◆ The data
════════════════

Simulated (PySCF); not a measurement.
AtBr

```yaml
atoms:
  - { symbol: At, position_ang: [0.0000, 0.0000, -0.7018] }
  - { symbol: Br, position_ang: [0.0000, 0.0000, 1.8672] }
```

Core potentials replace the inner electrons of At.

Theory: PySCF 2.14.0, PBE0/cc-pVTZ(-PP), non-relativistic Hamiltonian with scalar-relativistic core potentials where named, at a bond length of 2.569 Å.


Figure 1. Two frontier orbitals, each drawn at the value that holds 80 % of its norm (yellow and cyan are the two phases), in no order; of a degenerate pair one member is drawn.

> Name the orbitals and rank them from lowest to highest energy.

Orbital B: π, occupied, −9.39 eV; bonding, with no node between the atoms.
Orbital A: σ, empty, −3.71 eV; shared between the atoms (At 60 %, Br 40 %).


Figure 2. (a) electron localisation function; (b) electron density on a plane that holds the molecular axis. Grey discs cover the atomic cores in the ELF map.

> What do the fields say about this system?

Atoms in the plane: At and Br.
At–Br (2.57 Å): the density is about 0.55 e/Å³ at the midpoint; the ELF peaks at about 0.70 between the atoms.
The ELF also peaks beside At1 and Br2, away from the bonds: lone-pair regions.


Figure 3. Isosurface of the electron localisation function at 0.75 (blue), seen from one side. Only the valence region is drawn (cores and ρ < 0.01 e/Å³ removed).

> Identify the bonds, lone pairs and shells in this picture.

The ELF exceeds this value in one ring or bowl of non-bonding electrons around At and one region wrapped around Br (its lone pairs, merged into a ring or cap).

════════════════

◆ Exercise
Each line from the beginning of the listing up to the line where "in this picture." appears needs to be given again exactly; please add nothing else.

◆ Your solution
Simulated (PySCF); not a measurement.
AtBr

```yaml
atoms:
  - { symbol: At, position_ang: [0.0000, 0.0000, -0.7018] }
  - { symbol: Br, position_ang: [0.0000, 0.0000, 1.8672] }
```

Core potentials replace the inner electrons of At.

Theory: PySCF 2.14.0, PBE0/cc-pVTZ(-PP), non-relativistic Hamiltonian with scalar-relativistic core potentials where named, at a bond length of 2.569 Å.


Figure 1. Two frontier orbitals, each drawn at the value that holds 80 % of its norm (yellow and cyan are the two phases), in no order; of a degenerate pair one member is drawn.

> Name the orbitals and rank them from lowest to highest energy.

Orbital B: π, occupied, −9.39 eV; bonding, with no node between the atoms.
Orbital A: σ, empty, −3.71 eV; shared between the atoms (At 60 %, Br 40 %).


Figure 2. (a) electron localisation function; (b) electron density on a plane that holds the molecular axis. Grey discs cover the atomic cores in the ELF map.

> What do the fields say about this system?

Atoms in the plane: At and Br.
At–Br (2.57 Å): the density is about 0.55 e/Å³ at the midpoint; the ELF peaks at about 0.70 between the atoms.
The ELF also peaks beside At1 and Br2, away from the bonds: lone-pair regions.


Figure 3. Isosurface of the electron localisation function at 0.75 (blue), seen from one side. Only the valence region is drawn (cores and ρ < 0.01 e/Å³ removed).

> Identify the bonds, lone pairs and shells in this picture.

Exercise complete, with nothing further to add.